● **Available data**
# # # #

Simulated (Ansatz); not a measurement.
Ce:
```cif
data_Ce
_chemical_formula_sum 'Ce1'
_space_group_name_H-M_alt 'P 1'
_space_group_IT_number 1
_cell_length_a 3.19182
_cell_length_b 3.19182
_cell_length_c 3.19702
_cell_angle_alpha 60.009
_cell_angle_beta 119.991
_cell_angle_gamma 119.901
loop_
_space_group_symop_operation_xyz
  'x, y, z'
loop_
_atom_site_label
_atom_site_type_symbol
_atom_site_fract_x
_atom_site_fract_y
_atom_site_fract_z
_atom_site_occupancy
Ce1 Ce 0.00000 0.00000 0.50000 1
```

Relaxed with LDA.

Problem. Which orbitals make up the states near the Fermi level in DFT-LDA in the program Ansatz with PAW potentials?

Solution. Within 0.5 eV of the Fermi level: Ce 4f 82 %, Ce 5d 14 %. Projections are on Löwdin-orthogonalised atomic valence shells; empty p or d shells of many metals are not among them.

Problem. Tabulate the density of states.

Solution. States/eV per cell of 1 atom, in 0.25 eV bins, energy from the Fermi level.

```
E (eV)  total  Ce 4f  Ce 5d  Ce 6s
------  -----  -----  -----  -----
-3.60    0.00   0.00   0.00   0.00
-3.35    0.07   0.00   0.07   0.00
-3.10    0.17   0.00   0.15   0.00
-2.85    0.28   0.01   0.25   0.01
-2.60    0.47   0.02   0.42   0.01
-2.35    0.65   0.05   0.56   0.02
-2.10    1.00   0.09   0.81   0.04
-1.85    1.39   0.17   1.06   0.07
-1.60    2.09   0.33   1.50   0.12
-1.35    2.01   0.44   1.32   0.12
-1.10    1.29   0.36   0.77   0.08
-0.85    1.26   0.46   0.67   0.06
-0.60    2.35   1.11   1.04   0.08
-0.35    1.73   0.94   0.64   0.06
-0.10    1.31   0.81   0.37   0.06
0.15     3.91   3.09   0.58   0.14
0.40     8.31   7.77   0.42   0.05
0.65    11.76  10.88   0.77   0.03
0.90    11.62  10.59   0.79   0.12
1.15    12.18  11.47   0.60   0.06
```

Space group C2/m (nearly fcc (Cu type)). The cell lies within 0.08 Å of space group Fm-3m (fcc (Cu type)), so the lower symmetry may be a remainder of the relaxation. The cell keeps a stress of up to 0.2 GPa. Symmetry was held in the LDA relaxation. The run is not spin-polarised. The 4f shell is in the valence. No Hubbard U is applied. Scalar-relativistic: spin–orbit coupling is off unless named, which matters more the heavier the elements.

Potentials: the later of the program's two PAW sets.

# # # #

● **Activity**
Set down only the lines above that fall between the line holding "Problem. Which orbitals" and the line holding "Solution. States/eV per", inclusive, keeping each exact.

● **Written response**
Problem. Which orbitals make up the states near the Fermi level in DFT-LDA in the program Ansatz with PAW potentials?

Solution. Within 0.5 eV of the Fermi level: Ce 4f 82 %, Ce 5d 14 %. Projections are on Löwdin-orthogonalised atomic valence shells; empty p or d shells of many metals are not among them.

Problem. Tabulate the density of states.

Solution. States/eV per cell of 1 atom, in 0.25 eV bins, energy from the Fermi level.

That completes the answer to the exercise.